Work item
All lines from the opening of the entries below through the line containing "## (1) The starting structure" must be output exactly as they appear, with no other lines.

Information shown
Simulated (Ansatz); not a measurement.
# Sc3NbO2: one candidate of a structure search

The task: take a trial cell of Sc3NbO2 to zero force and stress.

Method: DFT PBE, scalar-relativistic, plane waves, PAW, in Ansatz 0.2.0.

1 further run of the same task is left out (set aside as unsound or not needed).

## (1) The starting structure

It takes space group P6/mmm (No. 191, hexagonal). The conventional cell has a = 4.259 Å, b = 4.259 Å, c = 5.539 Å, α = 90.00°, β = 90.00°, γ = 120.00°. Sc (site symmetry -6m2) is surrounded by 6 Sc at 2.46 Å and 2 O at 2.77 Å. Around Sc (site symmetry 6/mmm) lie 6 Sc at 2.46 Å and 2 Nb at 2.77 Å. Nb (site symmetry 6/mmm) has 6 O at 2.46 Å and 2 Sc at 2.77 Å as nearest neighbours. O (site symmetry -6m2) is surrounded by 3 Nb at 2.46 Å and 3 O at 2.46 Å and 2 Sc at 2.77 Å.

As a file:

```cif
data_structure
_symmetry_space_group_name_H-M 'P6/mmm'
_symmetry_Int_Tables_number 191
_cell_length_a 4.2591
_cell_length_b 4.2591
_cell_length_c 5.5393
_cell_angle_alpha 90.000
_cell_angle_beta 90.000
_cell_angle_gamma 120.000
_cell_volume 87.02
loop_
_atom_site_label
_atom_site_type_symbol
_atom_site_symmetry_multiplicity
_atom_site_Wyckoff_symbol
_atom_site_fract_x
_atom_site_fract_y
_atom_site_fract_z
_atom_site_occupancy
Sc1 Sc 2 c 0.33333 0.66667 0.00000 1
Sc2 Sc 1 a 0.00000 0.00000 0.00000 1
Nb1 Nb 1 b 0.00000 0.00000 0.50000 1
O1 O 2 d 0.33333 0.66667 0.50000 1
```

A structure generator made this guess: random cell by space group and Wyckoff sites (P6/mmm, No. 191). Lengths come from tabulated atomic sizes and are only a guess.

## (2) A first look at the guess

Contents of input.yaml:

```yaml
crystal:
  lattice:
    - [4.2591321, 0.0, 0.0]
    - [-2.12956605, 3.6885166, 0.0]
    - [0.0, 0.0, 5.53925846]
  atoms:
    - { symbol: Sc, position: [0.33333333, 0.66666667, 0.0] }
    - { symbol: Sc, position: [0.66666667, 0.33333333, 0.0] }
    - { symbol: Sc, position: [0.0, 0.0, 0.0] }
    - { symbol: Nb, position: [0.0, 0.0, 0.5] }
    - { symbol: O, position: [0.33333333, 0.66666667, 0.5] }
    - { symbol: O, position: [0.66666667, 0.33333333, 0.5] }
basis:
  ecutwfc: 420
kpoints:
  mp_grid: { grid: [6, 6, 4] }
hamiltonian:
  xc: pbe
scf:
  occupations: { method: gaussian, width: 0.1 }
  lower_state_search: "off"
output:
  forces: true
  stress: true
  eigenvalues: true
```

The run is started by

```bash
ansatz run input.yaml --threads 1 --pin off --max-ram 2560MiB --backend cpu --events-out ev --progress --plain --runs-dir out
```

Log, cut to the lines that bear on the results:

Exercise response
Simulated (Ansatz); not a measurement.
# Sc3NbO2: one candidate of a structure search

The task: take a trial cell of Sc3NbO2 to zero force and stress.

Method: DFT PBE, scalar-relativistic, plane waves, PAW, in Ansatz 0.2.0.

1 further run of the same task is left out (set aside as unsound or not needed).

## (1) The starting structure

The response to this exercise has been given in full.